-=-=-=-=-
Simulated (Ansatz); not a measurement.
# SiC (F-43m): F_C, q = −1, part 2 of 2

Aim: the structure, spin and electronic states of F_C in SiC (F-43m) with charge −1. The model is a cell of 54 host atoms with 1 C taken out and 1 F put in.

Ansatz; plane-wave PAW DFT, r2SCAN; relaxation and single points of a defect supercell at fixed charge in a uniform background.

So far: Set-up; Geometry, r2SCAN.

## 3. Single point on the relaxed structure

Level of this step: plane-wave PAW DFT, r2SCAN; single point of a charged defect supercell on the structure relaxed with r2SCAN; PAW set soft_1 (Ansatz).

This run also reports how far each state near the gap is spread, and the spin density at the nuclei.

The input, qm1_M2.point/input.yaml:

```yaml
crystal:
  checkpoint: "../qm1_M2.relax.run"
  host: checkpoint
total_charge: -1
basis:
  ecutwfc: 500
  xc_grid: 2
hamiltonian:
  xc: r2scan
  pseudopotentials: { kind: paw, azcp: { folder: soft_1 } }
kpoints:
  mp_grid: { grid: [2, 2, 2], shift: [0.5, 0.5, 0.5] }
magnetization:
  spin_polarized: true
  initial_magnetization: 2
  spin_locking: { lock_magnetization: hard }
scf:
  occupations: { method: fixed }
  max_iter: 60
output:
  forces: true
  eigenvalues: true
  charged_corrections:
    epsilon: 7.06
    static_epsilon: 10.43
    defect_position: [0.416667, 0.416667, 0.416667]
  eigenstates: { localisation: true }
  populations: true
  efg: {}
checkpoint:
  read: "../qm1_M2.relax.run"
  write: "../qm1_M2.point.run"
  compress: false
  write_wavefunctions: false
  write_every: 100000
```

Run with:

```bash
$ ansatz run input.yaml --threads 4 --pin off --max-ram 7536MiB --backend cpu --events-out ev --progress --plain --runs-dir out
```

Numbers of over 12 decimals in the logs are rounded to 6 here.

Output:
-=-=-=-=-

Work item:
Please reproduce exactly the lines from the first one of the records above through the line containing "So far: Set-up; Geometry, r2SCAN.", both included, and nothing else.

Answer area:
Simulated (Ansatz); not a measurement.
# SiC (F-43m): F_C, q = −1, part 2 of 2

Aim: the structure, spin and electronic states of F_C in SiC (F-43m) with charge −1. The model is a cell of 54 host atoms with 1 C taken out and 1 F put in.

Ansatz; plane-wave PAW DFT, r2SCAN; relaxation and single points of a defect supercell at fixed charge in a uniform background.

So far: Set-up; Geometry, r2SCAN.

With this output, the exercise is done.